BEGIN

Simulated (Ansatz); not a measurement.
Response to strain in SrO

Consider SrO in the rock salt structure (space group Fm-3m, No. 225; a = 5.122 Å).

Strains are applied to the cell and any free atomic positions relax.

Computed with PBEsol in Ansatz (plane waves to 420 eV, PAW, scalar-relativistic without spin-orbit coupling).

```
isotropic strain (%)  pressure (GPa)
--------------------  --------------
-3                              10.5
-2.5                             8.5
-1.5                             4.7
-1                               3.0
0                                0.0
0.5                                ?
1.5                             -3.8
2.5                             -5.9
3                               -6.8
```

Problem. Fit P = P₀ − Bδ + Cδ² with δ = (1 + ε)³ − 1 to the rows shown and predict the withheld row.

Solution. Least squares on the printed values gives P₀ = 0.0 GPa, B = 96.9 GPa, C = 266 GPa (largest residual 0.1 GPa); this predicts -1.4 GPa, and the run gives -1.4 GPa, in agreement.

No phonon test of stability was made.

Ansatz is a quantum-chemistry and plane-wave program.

END

The expected response is the full data, reproduced exactly.

Simulated (Ansatz); not a measurement.
Response to strain in SrO

Consider SrO in the rock salt structure (space group Fm-3m, No. 225; a = 5.122 Å).

Strains are applied to the cell and any free atomic positions relax.

Computed with PBEsol in Ansatz (plane waves to 420 eV, PAW, scalar-relativistic without spin-orbit coupling).

```
isotropic strain (%)  pressure (GPa)
--------------------  --------------
-3                              10.5
-2.5                             8.5
-1.5                             4.7
-1                               3.0
0                                0.0
0.5                                ?
1.5                             -3.8
2.5                             -5.9
3                               -6.8
```

Problem. Fit P = P₀ − Bδ + Cδ² with δ = (1 + ε)³ − 1 to the rows shown and predict the withheld row.

Solution. Least squares on the printed values gives P₀ = 0.0 GPa, B = 96.9 GPa, C = 266 GPa (largest residual 0.1 GPa); this predicts -1.4 GPa, and the run gives -1.4 GPa, in agreement.

No phonon test of stability was made.

Ansatz is a quantum-chemistry and plane-wave program.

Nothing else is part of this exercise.